•••••
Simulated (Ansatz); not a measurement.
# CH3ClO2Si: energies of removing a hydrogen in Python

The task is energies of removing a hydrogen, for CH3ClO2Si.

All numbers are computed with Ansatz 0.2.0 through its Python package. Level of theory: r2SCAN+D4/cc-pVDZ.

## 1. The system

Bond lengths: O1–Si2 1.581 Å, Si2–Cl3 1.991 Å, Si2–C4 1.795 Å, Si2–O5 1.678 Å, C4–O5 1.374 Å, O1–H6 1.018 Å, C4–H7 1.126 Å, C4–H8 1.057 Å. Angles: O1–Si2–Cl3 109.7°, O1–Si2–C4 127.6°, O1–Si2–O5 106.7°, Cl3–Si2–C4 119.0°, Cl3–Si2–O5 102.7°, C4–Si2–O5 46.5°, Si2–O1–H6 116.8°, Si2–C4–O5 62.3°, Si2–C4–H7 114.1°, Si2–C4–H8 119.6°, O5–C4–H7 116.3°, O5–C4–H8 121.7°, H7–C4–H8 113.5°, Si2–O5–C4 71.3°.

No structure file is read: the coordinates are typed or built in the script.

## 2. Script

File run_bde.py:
•••••

■ **ACTION ITEM**
Output the records again in full. Keep every character as written.

■ **ANSWER SECTION**
Simulated (Ansatz); not a measurement.
# CH3ClO2Si: energies of removing a hydrogen in Python

The task is energies of removing a hydrogen, for CH3ClO2Si.

All numbers are computed with Ansatz 0.2.0 through its Python package. Level of theory: r2SCAN+D4/cc-pVDZ.

## 1. The system

Bond lengths: O1–Si2 1.581 Å, Si2–Cl3 1.991 Å, Si2–C4 1.795 Å, Si2–O5 1.678 Å, C4–O5 1.374 Å, O1–H6 1.018 Å, C4–H7 1.126 Å, C4–H8 1.057 Å. Angles: O1–Si2–Cl3 109.7°, O1–Si2–C4 127.6°, O1–Si2–O5 106.7°, Cl3–Si2–C4 119.0°, Cl3–Si2–O5 102.7°, C4–Si2–O5 46.5°, Si2–O1–H6 116.8°, Si2–C4–O5 62.3°, Si2–C4–H7 114.1°, Si2–C4–H8 119.6°, O5–C4–H7 116.3°, O5–C4–H8 121.7°, H7–C4–H8 113.5°, Si2–O5–C4 71.3°.

No structure file is read: the coordinates are typed or built in the script.

## 2. Script

File run_bde.py:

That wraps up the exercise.